******************************

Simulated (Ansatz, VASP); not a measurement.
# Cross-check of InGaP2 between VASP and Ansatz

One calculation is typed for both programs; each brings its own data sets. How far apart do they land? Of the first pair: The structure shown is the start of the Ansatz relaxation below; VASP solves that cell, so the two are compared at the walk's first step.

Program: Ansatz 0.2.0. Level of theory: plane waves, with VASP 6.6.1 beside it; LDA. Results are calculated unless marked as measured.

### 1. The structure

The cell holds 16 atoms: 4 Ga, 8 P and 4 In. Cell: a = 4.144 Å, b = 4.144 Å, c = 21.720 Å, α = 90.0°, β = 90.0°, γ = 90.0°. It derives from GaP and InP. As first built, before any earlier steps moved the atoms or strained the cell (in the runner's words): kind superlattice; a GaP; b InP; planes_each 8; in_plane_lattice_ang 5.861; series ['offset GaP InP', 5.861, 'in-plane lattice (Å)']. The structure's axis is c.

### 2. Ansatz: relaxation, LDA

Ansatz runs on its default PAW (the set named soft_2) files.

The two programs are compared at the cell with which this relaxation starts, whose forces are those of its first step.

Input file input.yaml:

******************************

Assignment: Could the data above be returned exactly as it stands?

Answer section:
Simulated (Ansatz, VASP); not a measurement.
# Cross-check of InGaP2 between VASP and Ansatz

One calculation is typed for both programs; each brings its own data sets. How far apart do they land? Of the first pair: The structure shown is the start of the Ansatz relaxation below; VASP solves that cell, so the two are compared at the walk's first step.

Program: Ansatz 0.2.0. Level of theory: plane waves, with VASP 6.6.1 beside it; LDA. Results are calculated unless marked as measured.

### 1. The structure

The cell holds 16 atoms: 4 Ga, 8 P and 4 In. Cell: a = 4.144 Å, b = 4.144 Å, c = 21.720 Å, α = 90.0°, β = 90.0°, γ = 90.0°. It derives from GaP and InP. As first built, before any earlier steps moved the atoms or strained the cell (in the runner's words): kind superlattice; a GaP; b InP; planes_each 8; in_plane_lattice_ang 5.861; series ['offset GaP InP', 5.861, 'in-plane lattice (Å)']. The structure's axis is c.

### 2. Ansatz: relaxation, LDA

Ansatz runs on its default PAW (the set named soft_2) files.

The two programs are compared at the cell with which this relaxation starts, whose forces are those of its first step.

Input file input.yaml:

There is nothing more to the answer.